Write each line again exactly as it is, from the opening line of the records below through the one containing "Its results: band", and add nothing.

** Opening Source material block **
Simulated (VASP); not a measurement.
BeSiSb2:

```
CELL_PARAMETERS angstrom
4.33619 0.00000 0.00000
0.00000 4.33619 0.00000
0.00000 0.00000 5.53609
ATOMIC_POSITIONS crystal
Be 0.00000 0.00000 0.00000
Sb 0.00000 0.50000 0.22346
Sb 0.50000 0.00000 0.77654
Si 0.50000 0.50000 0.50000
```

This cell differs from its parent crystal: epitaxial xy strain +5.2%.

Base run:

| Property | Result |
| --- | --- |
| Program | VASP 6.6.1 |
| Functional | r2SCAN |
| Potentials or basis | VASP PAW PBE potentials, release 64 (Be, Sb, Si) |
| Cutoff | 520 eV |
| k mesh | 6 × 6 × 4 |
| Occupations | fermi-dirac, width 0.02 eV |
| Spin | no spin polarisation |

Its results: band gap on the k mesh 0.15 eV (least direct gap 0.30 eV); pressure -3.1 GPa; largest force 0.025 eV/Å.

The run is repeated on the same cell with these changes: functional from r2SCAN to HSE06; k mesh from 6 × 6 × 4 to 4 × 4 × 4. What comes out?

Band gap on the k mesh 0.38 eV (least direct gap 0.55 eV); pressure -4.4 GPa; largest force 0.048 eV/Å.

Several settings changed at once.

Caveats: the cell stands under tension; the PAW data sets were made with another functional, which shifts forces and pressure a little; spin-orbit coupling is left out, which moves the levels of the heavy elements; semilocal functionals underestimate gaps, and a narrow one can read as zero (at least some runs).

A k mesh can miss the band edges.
** Closing Source material block **

**Task answer**
Simulated (VASP); not a measurement.
BeSiSb2:

```
CELL_PARAMETERS angstrom
4.33619 0.00000 0.00000
0.00000 4.33619 0.00000
0.00000 0.00000 5.53609
ATOMIC_POSITIONS crystal
Be 0.00000 0.00000 0.00000
Sb 0.00000 0.50000 0.22346
Sb 0.50000 0.00000 0.77654
Si 0.50000 0.50000 0.50000
```

This cell differs from its parent crystal: epitaxial xy strain +5.2%.

Base run:

| Property | Result |
| --- | --- |
| Program | VASP 6.6.1 |
| Functional | r2SCAN |
| Potentials or basis | VASP PAW PBE potentials, release 64 (Be, Sb, Si) |
| Cutoff | 520 eV |
| k mesh | 6 × 6 × 4 |
| Occupations | fermi-dirac, width 0.02 eV |
| Spin | no spin polarisation |

Its results: band gap on the k mesh 0.15 eV (least direct gap 0.30 eV); pressure -3.1 GPa; largest force 0.025 eV/Å.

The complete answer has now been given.